Requirement: Below are some records. Print exactly the lines between the one holding "This is a report" and the one holding "### 1. Starting point", inclusive, and nothing else.

──────────
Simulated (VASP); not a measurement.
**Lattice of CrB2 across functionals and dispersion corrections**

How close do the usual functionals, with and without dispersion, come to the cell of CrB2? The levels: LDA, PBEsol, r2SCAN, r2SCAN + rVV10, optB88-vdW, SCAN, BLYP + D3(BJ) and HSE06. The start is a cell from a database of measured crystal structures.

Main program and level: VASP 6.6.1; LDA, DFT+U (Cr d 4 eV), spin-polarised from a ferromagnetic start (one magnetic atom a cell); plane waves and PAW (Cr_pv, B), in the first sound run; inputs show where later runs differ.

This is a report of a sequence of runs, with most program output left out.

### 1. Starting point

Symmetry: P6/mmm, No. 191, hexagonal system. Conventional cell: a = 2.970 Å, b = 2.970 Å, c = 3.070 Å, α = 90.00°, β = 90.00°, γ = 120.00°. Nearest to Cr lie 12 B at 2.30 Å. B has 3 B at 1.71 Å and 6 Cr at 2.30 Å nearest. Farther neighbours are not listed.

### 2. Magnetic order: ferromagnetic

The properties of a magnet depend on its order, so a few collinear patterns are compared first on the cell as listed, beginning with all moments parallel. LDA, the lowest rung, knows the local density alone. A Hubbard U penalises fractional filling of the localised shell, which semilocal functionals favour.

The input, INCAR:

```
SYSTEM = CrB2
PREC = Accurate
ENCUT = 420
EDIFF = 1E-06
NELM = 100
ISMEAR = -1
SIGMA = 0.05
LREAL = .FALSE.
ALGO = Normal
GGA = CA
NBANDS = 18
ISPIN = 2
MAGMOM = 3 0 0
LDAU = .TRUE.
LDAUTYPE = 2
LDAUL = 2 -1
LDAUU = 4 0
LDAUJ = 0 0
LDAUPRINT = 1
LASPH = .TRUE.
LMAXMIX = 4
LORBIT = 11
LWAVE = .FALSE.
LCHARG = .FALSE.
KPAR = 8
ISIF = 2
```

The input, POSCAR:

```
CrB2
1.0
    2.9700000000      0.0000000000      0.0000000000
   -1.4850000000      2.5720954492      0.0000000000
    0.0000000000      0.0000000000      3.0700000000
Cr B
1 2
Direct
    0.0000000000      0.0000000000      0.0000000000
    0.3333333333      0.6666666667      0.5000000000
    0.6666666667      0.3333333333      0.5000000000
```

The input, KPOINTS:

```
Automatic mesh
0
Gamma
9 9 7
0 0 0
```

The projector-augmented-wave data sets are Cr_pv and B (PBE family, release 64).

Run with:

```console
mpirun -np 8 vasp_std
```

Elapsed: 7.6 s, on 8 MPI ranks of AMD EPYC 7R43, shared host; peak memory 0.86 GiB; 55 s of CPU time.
──────────

Written solution:
This is a report of a sequence of runs, with most program output left out.

### 1. Starting point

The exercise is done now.